Work task => Keeping every word the same, return the listing from its first line until the line holding "The start structure" has been returned as well.

※ ※ ※
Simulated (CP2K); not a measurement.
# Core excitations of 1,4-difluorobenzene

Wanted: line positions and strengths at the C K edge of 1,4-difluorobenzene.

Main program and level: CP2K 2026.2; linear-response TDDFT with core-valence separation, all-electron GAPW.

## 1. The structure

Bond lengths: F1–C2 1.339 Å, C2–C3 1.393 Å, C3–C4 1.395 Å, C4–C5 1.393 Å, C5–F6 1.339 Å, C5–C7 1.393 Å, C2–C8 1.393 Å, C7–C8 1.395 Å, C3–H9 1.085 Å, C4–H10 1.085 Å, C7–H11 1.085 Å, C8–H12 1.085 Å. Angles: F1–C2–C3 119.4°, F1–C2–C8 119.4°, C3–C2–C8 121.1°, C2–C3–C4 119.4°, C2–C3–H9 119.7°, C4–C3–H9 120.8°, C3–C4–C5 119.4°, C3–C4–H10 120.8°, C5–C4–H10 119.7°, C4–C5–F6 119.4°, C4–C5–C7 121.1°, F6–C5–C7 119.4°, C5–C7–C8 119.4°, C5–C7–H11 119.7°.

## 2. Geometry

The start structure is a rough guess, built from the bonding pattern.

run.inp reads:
※ ※ ※

Exercise solution =>
Simulated (CP2K); not a measurement.
# Core excitations of 1,4-difluorobenzene

Wanted: line positions and strengths at the C K edge of 1,4-difluorobenzene.

Main program and level: CP2K 2026.2; linear-response TDDFT with core-valence separation, all-electron GAPW.

## 1. The structure

Bond lengths: F1–C2 1.339 Å, C2–C3 1.393 Å, C3–C4 1.395 Å, C4–C5 1.393 Å, C5–F6 1.339 Å, C5–C7 1.393 Å, C2–C8 1.393 Å, C7–C8 1.395 Å, C3–H9 1.085 Å, C4–H10 1.085 Å, C7–H11 1.085 Å, C8–H12 1.085 Å. Angles: F1–C2–C3 119.4°, F1–C2–C8 119.4°, C3–C2–C8 121.1°, C2–C3–C4 119.4°, C2–C3–H9 119.7°, C4–C3–H9 120.8°, C3–C4–C5 119.4°, C3–C4–H10 120.8°, C5–C4–H10 119.7°, C4–C5–F6 119.4°, C4–C5–C7 121.1°, F6–C5–C7 119.4°, C5–C7–C8 119.4°, C5–C7–H11 119.7°.

## 2. Geometry

The start structure is a rough guess, built from the bonding pattern.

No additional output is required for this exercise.